BEGIN

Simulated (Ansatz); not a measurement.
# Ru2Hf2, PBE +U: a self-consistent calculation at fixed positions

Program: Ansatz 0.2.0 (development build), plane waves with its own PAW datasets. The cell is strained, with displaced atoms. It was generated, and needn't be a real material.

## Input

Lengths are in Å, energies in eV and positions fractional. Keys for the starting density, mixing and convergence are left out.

END

**Assignment**. Word for word, restate the material above.

**Solution**.
Simulated (Ansatz); not a measurement.
# Ru2Hf2, PBE +U: a self-consistent calculation at fixed positions

Program: Ansatz 0.2.0 (development build), plane waves with its own PAW datasets. The cell is strained, with displaced atoms. It was generated, and needn't be a real material.

## Input

Lengths are in Å, energies in eV and positions fractional. Keys for the starting density, mixing and convergence are left out.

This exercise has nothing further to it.